### Work item
Once the line with "Random displacements of" is found in the entries below, repeat it and each following line exactly, up to and including the line with "The mend: a". Add no other lines.

___ Data provided

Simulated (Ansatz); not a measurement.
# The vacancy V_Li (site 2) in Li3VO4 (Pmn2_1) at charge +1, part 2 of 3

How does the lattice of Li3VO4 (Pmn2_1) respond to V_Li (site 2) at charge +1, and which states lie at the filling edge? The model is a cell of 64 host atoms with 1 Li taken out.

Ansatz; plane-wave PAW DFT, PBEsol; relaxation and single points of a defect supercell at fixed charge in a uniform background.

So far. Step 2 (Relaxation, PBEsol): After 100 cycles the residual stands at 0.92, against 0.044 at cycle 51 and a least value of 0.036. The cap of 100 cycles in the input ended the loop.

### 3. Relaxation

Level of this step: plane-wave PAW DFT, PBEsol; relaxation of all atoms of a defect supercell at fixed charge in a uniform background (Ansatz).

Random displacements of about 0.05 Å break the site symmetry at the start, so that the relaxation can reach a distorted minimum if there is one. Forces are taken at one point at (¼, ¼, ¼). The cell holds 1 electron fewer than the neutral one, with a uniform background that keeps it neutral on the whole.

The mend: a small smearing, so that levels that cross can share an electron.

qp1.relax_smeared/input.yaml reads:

______

### Task output
Random displacements of about 0.05 Å break the site symmetry at the start, so that the relaxation can reach a distorted minimum if there is one. Forces are taken at one point at (¼, ¼, ¼). The cell holds 1 electron fewer than the neutral one, with a uniform background that keeps it neutral on the whole.

The mend: a small smearing, so that levels that cross can share an electron.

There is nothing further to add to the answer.